- **LISTED RECORDS**
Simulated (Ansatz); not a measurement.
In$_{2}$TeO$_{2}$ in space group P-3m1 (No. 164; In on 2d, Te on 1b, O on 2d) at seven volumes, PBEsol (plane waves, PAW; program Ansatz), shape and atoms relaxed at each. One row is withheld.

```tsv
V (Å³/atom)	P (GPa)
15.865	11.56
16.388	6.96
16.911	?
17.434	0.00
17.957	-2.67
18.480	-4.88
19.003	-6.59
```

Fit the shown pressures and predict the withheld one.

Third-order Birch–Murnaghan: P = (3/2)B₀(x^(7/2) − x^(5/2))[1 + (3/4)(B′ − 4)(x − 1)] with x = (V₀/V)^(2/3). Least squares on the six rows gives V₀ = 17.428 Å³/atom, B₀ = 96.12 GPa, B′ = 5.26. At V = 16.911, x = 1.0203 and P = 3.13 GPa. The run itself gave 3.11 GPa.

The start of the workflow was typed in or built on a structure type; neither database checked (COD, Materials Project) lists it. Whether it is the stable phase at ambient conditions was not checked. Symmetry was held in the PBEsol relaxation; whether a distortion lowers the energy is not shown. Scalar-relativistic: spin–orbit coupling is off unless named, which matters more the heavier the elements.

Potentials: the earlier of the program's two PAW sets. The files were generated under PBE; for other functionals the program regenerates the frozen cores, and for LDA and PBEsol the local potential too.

- **ACTIVITY**
Line by line, return the whole listing without a single difference.

- **WRITTEN REPLY**
Simulated (Ansatz); not a measurement.
In$_{2}$TeO$_{2}$ in space group P-3m1 (No. 164; In on 2d, Te on 1b, O on 2d) at seven volumes, PBEsol (plane waves, PAW; program Ansatz), shape and atoms relaxed at each. One row is withheld.

```tsv
V (Å³/atom)	P (GPa)
15.865	11.56
16.388	6.96
16.911	?
17.434	0.00
17.957	-2.67
18.480	-4.88
19.003	-6.59
```

Fit the shown pressures and predict the withheld one.

Third-order Birch–Murnaghan: P = (3/2)B₀(x^(7/2) − x^(5/2))[1 + (3/4)(B′ − 4)(x − 1)] with x = (V₀/V)^(2/3). Least squares on the six rows gives V₀ = 17.428 Å³/atom, B₀ = 96.12 GPa, B′ = 5.26. At V = 16.911, x = 1.0203 and P = 3.13 GPa. The run itself gave 3.11 GPa.

The start of the workflow was typed in or built on a structure type; neither database checked (COD, Materials Project) lists it. Whether it is the stable phase at ambient conditions was not checked. Symmetry was held in the PBEsol relaxation; whether a distortion lowers the energy is not shown. Scalar-relativistic: spin–orbit coupling is off unless named, which matters more the heavier the elements.

Potentials: the earlier of the program's two PAW sets. The files were generated under PBE; for other functionals the program regenerates the frozen cores, and for LDA and PBEsol the local potential too.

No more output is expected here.